◆ GIVEN RECORDS:
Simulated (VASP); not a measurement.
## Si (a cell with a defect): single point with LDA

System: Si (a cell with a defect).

◆ BRIEF:
Every record must be transcribed exactly as written.

◆ TASK SOLUTION:
Simulated (VASP); not a measurement.
## Si (a cell with a defect): single point with LDA

System: Si (a cell with a defect).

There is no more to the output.